▶ **Activity**
Quote, with no changes, the lines that run from the top of the material to the line with "Output of the", both included.

▶ **Data shown**
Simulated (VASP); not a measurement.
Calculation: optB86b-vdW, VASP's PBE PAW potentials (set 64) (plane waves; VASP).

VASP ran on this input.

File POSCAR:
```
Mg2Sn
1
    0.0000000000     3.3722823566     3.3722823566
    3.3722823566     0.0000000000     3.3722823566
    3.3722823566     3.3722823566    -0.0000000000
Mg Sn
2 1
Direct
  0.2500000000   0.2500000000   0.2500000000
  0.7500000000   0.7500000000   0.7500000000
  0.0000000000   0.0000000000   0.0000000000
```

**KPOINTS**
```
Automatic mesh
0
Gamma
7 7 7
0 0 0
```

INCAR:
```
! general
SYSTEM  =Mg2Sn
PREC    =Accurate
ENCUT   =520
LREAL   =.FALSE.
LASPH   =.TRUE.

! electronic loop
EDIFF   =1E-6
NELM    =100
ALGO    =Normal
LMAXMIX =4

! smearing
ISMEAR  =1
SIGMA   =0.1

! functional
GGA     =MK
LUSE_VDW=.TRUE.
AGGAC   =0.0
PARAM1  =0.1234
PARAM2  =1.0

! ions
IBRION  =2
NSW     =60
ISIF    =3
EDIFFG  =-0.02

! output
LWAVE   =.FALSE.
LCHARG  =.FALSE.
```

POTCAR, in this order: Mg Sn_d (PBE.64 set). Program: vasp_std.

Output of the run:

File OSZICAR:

▶ **Task answer**
Simulated (VASP); not a measurement.
Calculation: optB86b-vdW, VASP's PBE PAW potentials (set 64) (plane waves; VASP).

VASP ran on this input.

File POSCAR:
```
Mg2Sn
1
    0.0000000000     3.3722823566     3.3722823566
    3.3722823566     0.0000000000     3.3722823566
    3.3722823566     3.3722823566    -0.0000000000
Mg Sn
2 1
Direct
  0.2500000000   0.2500000000   0.2500000000
  0.7500000000   0.7500000000   0.7500000000
  0.0000000000   0.0000000000   0.0000000000
```

**KPOINTS**
```
Automatic mesh
0
Gamma
7 7 7
0 0 0
```

INCAR:
```
! general
SYSTEM  =Mg2Sn
PREC    =Accurate
ENCUT   =520
LREAL   =.FALSE.
LASPH   =.TRUE.

! electronic loop
EDIFF   =1E-6
NELM    =100
ALGO    =Normal
LMAXMIX =4

! smearing
ISMEAR  =1
SIGMA   =0.1

! functional
GGA     =MK
LUSE_VDW=.TRUE.
AGGAC   =0.0
PARAM1  =0.1234
PARAM2  =1.0

! ions
IBRION  =2
NSW     =60
ISIF    =3
EDIFFG  =-0.02

! output
LWAVE   =.FALSE.
LCHARG  =.FALSE.
```

POTCAR, in this order: Mg Sn_d (PBE.64 set). Program: vasp_std.

Output of the run:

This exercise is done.